WORK TASK: Your answer must be an exact copy of every record below.

PROVIDED INFORMATION:
++++++++++

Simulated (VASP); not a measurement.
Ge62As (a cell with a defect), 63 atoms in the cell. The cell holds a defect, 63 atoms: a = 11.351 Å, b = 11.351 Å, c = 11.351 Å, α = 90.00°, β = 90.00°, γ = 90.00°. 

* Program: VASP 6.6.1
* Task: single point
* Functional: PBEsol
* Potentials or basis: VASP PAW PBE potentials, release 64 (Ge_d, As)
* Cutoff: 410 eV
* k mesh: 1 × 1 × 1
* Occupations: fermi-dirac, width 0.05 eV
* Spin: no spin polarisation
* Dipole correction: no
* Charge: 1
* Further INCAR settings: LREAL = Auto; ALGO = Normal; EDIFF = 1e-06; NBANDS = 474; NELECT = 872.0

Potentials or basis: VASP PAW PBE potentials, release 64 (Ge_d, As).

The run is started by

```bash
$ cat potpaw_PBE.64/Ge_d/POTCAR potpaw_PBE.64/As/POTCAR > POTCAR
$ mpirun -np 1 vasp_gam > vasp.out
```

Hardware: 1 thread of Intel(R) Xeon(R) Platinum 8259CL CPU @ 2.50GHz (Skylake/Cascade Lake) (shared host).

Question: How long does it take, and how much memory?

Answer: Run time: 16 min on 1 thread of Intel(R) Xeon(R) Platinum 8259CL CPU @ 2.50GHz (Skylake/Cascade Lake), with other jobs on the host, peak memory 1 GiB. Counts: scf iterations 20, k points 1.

++++++++++

ANSWER AREA:
Simulated (VASP); not a measurement.
Ge62As (a cell with a defect), 63 atoms in the cell. The cell holds a defect, 63 atoms: a = 11.351 Å, b = 11.351 Å, c = 11.351 Å, α = 90.00°, β = 90.00°, γ = 90.00°. 

* Program: VASP 6.6.1
* Task: single point
* Functional: PBEsol
* Potentials or basis: VASP PAW PBE potentials, release 64 (Ge_d, As)
* Cutoff: 410 eV
* k mesh: 1 × 1 × 1
* Occupations: fermi-dirac, width 0.05 eV
* Spin: no spin polarisation
* Dipole correction: no
* Charge: 1
* Further INCAR settings: LREAL = Auto; ALGO = Normal; EDIFF = 1e-06; NBANDS = 474; NELECT = 872.0

Potentials or basis: VASP PAW PBE potentials, release 64 (Ge_d, As).

The run is started by

```bash
$ cat potpaw_PBE.64/Ge_d/POTCAR potpaw_PBE.64/As/POTCAR > POTCAR
$ mpirun -np 1 vasp_gam > vasp.out
```

Hardware: 1 thread of Intel(R) Xeon(R) Platinum 8259CL CPU @ 2.50GHz (Skylake/Cascade Lake) (shared host).

Question: How long does it take, and how much memory?

Answer: Run time: 16 min on 1 thread of Intel(R) Xeon(R) Platinum 8259CL CPU @ 2.50GHz (Skylake/Cascade Lake), with other jobs on the host, peak memory 1 GiB. Counts: scf iterations 20, k points 1.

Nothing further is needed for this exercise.